DATA FOR ANALYSIS
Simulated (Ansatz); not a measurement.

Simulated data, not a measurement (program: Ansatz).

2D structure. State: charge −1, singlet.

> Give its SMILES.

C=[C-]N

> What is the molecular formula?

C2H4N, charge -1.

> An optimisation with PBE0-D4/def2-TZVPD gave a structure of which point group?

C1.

WORK INSTRUCTION
Having output the line that contains "which point group?", stop. Every line before it, back to the first line of the data, must be reproduced exactly.

TASK OUTPUT
Simulated (Ansatz); not a measurement.

Simulated data, not a measurement (program: Ansatz).

2D structure. State: charge −1, singlet.

> Give its SMILES.

C=[C-]N

> What is the molecular formula?

C2H4N, charge -1.

> An optimisation with PBE0-D4/def2-TZVPD gave a structure of which point group?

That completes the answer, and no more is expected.